Nothing should be left out: write out the whole listing exactly.

○ ○ ○ ○ ○ ○ ○

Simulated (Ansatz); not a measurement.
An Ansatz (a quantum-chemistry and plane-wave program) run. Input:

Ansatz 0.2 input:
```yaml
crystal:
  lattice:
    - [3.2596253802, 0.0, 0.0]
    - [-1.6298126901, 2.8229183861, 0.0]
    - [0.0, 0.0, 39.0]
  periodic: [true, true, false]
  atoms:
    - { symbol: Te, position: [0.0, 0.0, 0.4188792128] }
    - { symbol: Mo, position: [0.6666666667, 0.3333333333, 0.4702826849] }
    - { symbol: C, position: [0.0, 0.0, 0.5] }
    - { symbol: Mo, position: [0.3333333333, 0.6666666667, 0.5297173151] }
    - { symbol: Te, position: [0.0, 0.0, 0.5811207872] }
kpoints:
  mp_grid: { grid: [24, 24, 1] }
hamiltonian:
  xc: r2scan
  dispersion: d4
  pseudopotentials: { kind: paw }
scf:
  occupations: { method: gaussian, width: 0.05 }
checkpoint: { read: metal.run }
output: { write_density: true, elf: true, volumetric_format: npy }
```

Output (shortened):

○ ○ ○ ○ ○ ○ ○

» WRITTEN ANSWER:
Simulated (Ansatz); not a measurement.
An Ansatz (a quantum-chemistry and plane-wave program) run. Input:

Ansatz 0.2 input:
```yaml
crystal:
  lattice:
    - [3.2596253802, 0.0, 0.0]
    - [-1.6298126901, 2.8229183861, 0.0]
    - [0.0, 0.0, 39.0]
  periodic: [true, true, false]
  atoms:
    - { symbol: Te, position: [0.0, 0.0, 0.4188792128] }
    - { symbol: Mo, position: [0.6666666667, 0.3333333333, 0.4702826849] }
    - { symbol: C, position: [0.0, 0.0, 0.5] }
    - { symbol: Mo, position: [0.3333333333, 0.6666666667, 0.5297173151] }
    - { symbol: Te, position: [0.0, 0.0, 0.5811207872] }
kpoints:
  mp_grid: { grid: [24, 24, 1] }
hamiltonian:
  xc: r2scan
  dispersion: d4
  pseudopotentials: { kind: paw }
scf:
  occupations: { method: gaussian, width: 0.05 }
checkpoint: { read: metal.run }
output: { write_density: true, elf: true, volumetric_format: npy }
```

Output (shortened):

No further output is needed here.